Word for word, set down the full listing below.

* **MATERIAL PROVIDED**

>>>>

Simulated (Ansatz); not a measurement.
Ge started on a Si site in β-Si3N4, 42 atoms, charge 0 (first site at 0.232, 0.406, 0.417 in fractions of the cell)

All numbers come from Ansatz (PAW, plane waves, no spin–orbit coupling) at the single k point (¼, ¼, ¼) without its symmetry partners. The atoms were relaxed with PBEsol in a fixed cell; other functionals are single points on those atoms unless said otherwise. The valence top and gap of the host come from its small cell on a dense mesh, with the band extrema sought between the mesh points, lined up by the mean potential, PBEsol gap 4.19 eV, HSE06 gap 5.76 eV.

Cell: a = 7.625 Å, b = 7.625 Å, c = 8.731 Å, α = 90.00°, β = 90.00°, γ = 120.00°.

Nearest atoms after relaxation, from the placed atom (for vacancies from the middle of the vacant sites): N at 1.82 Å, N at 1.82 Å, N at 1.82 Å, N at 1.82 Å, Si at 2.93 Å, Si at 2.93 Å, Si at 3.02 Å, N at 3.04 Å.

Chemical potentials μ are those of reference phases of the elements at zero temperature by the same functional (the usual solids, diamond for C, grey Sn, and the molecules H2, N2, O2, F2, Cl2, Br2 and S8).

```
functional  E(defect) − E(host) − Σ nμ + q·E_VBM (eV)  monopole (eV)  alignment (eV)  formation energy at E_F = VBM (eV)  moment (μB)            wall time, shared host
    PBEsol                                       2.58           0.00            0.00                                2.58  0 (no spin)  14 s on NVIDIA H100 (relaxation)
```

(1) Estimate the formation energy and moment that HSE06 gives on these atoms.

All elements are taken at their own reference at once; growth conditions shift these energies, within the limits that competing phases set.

<<<<

* **WRITTEN SOLUTION**
Simulated (Ansatz); not a measurement.
Ge started on a Si site in β-Si3N4, 42 atoms, charge 0 (first site at 0.232, 0.406, 0.417 in fractions of the cell)

All numbers come from Ansatz (PAW, plane waves, no spin–orbit coupling) at the single k point (¼, ¼, ¼) without its symmetry partners. The atoms were relaxed with PBEsol in a fixed cell; other functionals are single points on those atoms unless said otherwise. The valence top and gap of the host come from its small cell on a dense mesh, with the band extrema sought between the mesh points, lined up by the mean potential, PBEsol gap 4.19 eV, HSE06 gap 5.76 eV.

Cell: a = 7.625 Å, b = 7.625 Å, c = 8.731 Å, α = 90.00°, β = 90.00°, γ = 120.00°.

Nearest atoms after relaxation, from the placed atom (for vacancies from the middle of the vacant sites): N at 1.82 Å, N at 1.82 Å, N at 1.82 Å, N at 1.82 Å, Si at 2.93 Å, Si at 2.93 Å, Si at 3.02 Å, N at 3.04 Å.

Chemical potentials μ are those of reference phases of the elements at zero temperature by the same functional (the usual solids, diamond for C, grey Sn, and the molecules H2, N2, O2, F2, Cl2, Br2 and S8).

```
functional  E(defect) − E(host) − Σ nμ + q·E_VBM (eV)  monopole (eV)  alignment (eV)  formation energy at E_F = VBM (eV)  moment (μB)            wall time, shared host
    PBEsol                                       2.58           0.00            0.00                                2.58  0 (no spin)  14 s on NVIDIA H100 (relaxation)
```

(1) Estimate the formation energy and moment that HSE06 gives on these atoms.

All elements are taken at their own reference at once; growth conditions shift these energies, within the limits that competing phases set.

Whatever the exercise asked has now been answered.